▶ _Assigned task_
Output nothing but the lines from the first line of the entries to the line with "The input and output of the run follow.", inclusive, exactly as they read.

START Data records

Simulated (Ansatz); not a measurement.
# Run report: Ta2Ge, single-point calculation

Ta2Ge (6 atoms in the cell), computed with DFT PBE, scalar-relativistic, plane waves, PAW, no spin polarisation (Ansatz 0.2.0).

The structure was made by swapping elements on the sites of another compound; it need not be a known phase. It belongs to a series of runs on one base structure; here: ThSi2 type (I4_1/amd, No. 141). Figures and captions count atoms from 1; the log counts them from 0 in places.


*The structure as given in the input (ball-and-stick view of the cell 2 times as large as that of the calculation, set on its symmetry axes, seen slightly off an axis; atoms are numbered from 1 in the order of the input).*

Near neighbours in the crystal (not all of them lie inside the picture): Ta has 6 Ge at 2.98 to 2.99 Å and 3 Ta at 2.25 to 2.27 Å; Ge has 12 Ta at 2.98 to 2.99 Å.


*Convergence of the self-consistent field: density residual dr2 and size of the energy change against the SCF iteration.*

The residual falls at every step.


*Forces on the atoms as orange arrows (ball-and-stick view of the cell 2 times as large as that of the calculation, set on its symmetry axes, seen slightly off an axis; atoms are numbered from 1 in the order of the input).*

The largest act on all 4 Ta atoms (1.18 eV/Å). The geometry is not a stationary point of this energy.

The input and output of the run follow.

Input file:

END Data records

▶ _Task output_
Simulated (Ansatz); not a measurement.
# Run report: Ta2Ge, single-point calculation

Ta2Ge (6 atoms in the cell), computed with DFT PBE, scalar-relativistic, plane waves, PAW, no spin polarisation (Ansatz 0.2.0).

The structure was made by swapping elements on the sites of another compound; it need not be a known phase. It belongs to a series of runs on one base structure; here: ThSi2 type (I4_1/amd, No. 141). Figures and captions count atoms from 1; the log counts them from 0 in places.


*The structure as given in the input (ball-and-stick view of the cell 2 times as large as that of the calculation, set on its symmetry axes, seen slightly off an axis; atoms are numbered from 1 in the order of the input).*

Near neighbours in the crystal (not all of them lie inside the picture): Ta has 6 Ge at 2.98 to 2.99 Å and 3 Ta at 2.25 to 2.27 Å; Ge has 12 Ta at 2.98 to 2.99 Å.


*Convergence of the self-consistent field: density residual dr2 and size of the energy change against the SCF iteration.*

The residual falls at every step.


*Forces on the atoms as orange arrows (ball-and-stick view of the cell 2 times as large as that of the calculation, set on its symmetry axes, seen slightly off an axis; atoms are numbered from 1 in the order of the input).*

The largest act on all 4 Ta atoms (1.18 eV/Å). The geometry is not a stationary point of this energy.

The input and output of the run follow.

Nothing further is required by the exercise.